--- Records supplied Enclosed Below ---

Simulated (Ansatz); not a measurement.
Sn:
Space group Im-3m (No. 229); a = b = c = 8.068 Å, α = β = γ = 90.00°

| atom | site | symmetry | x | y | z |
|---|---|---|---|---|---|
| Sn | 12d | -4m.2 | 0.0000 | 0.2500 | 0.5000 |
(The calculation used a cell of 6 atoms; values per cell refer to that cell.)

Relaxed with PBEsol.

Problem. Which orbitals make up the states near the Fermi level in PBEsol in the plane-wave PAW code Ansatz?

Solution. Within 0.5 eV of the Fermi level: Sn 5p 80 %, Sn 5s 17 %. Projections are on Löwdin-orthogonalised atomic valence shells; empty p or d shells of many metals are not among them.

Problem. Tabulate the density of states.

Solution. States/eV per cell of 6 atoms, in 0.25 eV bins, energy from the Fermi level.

--- End of Enclosed Records supplied ---

■ **Exercise**: The response should hold exactly the lines starting at the line with "(The calculation used" and ending at the line with "Problem. Which orbitals", and no other line of the material above.

■ **Written reply**:
(The calculation used a cell of 6 atoms; values per cell refer to that cell.)

Relaxed with PBEsol.

Problem. Which orbitals make up the states near the Fermi level in PBEsol in the plane-wave PAW code Ansatz?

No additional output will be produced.